→ **WORK ITEM**:
Below are the entries. Transcribe exactly the lines from the one with "# Simulated STM" through the one with "Ansatz 0.2.0; plane-wave", ends included, and leave out all others.

→ **EXCERPTED RECORDS**:
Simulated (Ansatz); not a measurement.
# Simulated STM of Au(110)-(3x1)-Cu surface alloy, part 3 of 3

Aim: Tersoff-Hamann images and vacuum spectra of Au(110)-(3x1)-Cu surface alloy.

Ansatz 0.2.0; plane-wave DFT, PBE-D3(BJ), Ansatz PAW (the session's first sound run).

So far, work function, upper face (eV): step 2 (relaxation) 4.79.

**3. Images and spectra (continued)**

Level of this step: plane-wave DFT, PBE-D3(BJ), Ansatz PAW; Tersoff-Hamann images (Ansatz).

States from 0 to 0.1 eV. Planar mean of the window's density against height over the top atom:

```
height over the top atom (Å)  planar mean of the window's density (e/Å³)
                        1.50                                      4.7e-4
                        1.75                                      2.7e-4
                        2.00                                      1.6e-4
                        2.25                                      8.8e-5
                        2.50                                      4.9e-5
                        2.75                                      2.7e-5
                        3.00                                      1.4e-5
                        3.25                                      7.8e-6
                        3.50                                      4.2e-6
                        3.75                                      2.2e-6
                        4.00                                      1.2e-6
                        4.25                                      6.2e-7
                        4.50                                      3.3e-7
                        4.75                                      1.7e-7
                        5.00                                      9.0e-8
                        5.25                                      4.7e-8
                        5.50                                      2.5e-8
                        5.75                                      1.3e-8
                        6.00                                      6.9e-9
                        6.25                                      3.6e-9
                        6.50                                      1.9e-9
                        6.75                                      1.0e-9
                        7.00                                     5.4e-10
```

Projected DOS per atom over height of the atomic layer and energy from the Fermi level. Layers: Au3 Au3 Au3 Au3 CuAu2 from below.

→ **PROBLEM SOLUTION**:
# Simulated STM of Au(110)-(3x1)-Cu surface alloy, part 3 of 3

Aim: Tersoff-Hamann images and vacuum spectra of Au(110)-(3x1)-Cu surface alloy.

Ansatz 0.2.0; plane-wave DFT, PBE-D3(BJ), Ansatz PAW (the session's first sound run).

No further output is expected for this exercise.